* [Work order]
The lines needed are those from the start of the records through the line holding "The cell was", each copied exactly.

[[ Provided records open ]]
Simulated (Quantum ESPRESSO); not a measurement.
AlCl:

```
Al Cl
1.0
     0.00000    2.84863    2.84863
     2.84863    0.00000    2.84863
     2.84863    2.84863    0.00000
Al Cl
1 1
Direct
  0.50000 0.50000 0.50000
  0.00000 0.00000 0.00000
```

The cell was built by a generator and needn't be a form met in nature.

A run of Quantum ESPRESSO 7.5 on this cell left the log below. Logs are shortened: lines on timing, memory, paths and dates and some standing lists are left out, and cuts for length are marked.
[[ Provided records closed ]]

* [Task response]
Simulated (Quantum ESPRESSO); not a measurement.
AlCl:

```
Al Cl
1.0
     0.00000    2.84863    2.84863
     2.84863    0.00000    2.84863
     2.84863    2.84863    0.00000
Al Cl
1 1
Direct
  0.50000 0.50000 0.50000
  0.00000 0.00000 0.00000
```

The cell was built by a generator and needn't be a form met in nature.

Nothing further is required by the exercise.